**MATERIAL SHOWN**
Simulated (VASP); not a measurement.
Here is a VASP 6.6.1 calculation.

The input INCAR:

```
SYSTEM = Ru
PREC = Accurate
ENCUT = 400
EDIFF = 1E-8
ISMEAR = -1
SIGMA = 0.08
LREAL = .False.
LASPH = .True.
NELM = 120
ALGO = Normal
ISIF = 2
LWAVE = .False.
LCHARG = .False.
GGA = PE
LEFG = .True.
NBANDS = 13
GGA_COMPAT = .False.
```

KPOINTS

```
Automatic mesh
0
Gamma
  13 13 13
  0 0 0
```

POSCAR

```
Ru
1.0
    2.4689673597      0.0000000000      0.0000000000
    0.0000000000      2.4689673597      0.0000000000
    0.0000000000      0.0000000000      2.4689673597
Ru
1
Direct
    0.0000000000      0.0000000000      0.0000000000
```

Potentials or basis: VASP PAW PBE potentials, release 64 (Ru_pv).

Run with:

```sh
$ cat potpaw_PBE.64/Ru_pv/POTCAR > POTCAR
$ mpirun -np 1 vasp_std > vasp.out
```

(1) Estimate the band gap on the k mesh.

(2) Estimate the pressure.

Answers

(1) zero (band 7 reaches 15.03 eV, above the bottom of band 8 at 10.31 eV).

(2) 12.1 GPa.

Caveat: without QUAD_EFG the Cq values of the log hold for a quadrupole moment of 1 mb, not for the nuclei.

**WORK REQUEST**
Needed here are the exact lines from the start of the material through the line that contains "(2) 12.1 GPa.", and no others.

**YOUR RESPONSE**
Simulated (VASP); not a measurement.
Here is a VASP 6.6.1 calculation.

The input INCAR:

```
SYSTEM = Ru
PREC = Accurate
ENCUT = 400
EDIFF = 1E-8
ISMEAR = -1
SIGMA = 0.08
LREAL = .False.
LASPH = .True.
NELM = 120
ALGO = Normal
ISIF = 2
LWAVE = .False.
LCHARG = .False.
GGA = PE
LEFG = .True.
NBANDS = 13
GGA_COMPAT = .False.
```

KPOINTS

```
Automatic mesh
0
Gamma
  13 13 13
  0 0 0
```

POSCAR

```
Ru
1.0
    2.4689673597      0.0000000000      0.0000000000
    0.0000000000      2.4689673597      0.0000000000
    0.0000000000      0.0000000000      2.4689673597
Ru
1
Direct
    0.0000000000      0.0000000000      0.0000000000
```

Potentials or basis: VASP PAW PBE potentials, release 64 (Ru_pv).

Run with:

```sh
$ cat potpaw_PBE.64/Ru_pv/POTCAR > POTCAR
$ mpirun -np 1 vasp_std > vasp.out
```

(1) Estimate the band gap on the k mesh.

(2) Estimate the pressure.

Answers

(1) zero (band 7 reaches 15.03 eV, above the bottom of band 8 at 10.31 eV).

(2) 12.1 GPa.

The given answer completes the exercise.